**Listed entries**.
##############################
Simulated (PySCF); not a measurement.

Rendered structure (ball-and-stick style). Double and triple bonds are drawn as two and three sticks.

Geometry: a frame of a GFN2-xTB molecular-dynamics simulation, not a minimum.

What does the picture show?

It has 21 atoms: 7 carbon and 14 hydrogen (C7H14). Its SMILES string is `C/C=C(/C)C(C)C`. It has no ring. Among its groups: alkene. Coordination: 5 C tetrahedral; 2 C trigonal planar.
##############################

**Work task**. Every entry should be restated word for word.

**Your response**.
Simulated (PySCF); not a measurement.

Rendered structure (ball-and-stick style). Double and triple bonds are drawn as two and three sticks.

Geometry: a frame of a GFN2-xTB molecular-dynamics simulation, not a minimum.

What does the picture show?

It has 21 atoms: 7 carbon and 14 hydrogen (C7H14). Its SMILES string is `C/C=C(/C)C(C)C`. It has no ring. Among its groups: alkene. Coordination: 5 C tetrahedral; 2 C trigonal planar.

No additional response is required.